----------------------------------------

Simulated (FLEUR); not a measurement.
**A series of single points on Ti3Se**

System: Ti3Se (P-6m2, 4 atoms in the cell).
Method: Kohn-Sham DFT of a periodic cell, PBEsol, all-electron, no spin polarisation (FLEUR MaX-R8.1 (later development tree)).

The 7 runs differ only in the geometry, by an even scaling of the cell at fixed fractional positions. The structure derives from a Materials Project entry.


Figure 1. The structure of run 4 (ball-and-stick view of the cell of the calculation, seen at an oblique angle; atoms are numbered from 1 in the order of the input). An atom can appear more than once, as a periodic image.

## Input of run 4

----------------------------------------

Reproduce exactly, and only, the part of the listing above that begins at the line with "Method: Kohn-Sham DFT" and goes on through the line with "Figure 1. The".

# RESPONSE
Method: Kohn-Sham DFT of a periodic cell, PBEsol, all-electron, no spin polarisation (FLEUR MaX-R8.1 (later development tree)).

The 7 runs differ only in the geometry, by an even scaling of the cell at fixed fractional positions. The structure derives from a Materials Project entry.


Figure 1. The structure of run 4 (ball-and-stick view of the cell of the calculation, seen at an oblique angle; atoms are numbered from 1 in the order of the input). An atom can appear more than once, as a periodic image.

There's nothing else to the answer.